WORK INSTRUCTION: Would you print the material exactly, starting at its first line and ending at the line holding "18 atoms, charge"?

──────────────────────────────

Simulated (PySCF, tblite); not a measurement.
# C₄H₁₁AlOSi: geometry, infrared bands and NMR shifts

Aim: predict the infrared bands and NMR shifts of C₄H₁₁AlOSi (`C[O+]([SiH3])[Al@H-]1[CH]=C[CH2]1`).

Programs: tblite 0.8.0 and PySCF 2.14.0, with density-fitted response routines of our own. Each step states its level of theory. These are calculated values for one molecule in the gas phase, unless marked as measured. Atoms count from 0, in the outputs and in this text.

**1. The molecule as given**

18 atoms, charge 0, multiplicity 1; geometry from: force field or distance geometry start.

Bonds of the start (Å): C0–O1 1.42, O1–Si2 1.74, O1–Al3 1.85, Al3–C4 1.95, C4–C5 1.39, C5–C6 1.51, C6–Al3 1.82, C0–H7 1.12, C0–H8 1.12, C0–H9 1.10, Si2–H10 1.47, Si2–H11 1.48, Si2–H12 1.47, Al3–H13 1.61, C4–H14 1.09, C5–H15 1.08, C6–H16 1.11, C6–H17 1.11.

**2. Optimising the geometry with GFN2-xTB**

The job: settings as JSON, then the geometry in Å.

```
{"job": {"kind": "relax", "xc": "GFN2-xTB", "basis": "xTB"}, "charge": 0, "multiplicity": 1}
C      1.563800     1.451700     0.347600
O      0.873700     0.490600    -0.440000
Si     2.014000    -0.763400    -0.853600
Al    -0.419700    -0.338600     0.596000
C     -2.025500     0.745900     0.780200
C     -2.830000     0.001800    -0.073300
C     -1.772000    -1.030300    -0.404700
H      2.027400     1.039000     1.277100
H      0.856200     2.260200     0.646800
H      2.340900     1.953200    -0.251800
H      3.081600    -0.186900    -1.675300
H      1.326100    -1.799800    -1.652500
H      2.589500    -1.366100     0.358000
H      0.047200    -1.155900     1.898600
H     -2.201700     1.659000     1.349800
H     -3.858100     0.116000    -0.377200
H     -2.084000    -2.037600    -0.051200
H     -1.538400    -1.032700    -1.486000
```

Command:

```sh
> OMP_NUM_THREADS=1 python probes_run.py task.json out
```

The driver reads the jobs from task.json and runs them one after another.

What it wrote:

──────────────────────────────

EXERCISE RESPONSE:
Simulated (PySCF, tblite); not a measurement.
# C₄H₁₁AlOSi: geometry, infrared bands and NMR shifts

Aim: predict the infrared bands and NMR shifts of C₄H₁₁AlOSi (`C[O+]([SiH3])[Al@H-]1[CH]=C[CH2]1`).

Programs: tblite 0.8.0 and PySCF 2.14.0, with density-fitted response routines of our own. Each step states its level of theory. These are calculated values for one molecule in the gas phase, unless marked as measured. Atoms count from 0, in the outputs and in this text.

**1. The molecule as given**

18 atoms, charge 0, multiplicity 1; geometry from: force field or distance geometry start.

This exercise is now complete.